## ASSIGNMENT
Word for word, repeat every record.

## RECORDED INFORMATION
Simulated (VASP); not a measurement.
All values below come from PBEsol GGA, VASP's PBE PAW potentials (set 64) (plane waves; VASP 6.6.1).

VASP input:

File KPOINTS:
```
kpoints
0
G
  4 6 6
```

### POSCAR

## RESPONSE AREA
Simulated (VASP); not a measurement.
All values below come from PBEsol GGA, VASP's PBE PAW potentials (set 64) (plane waves; VASP 6.6.1).

VASP input:

File KPOINTS:
```
kpoints
0
G
  4 6 6
```

### POSCAR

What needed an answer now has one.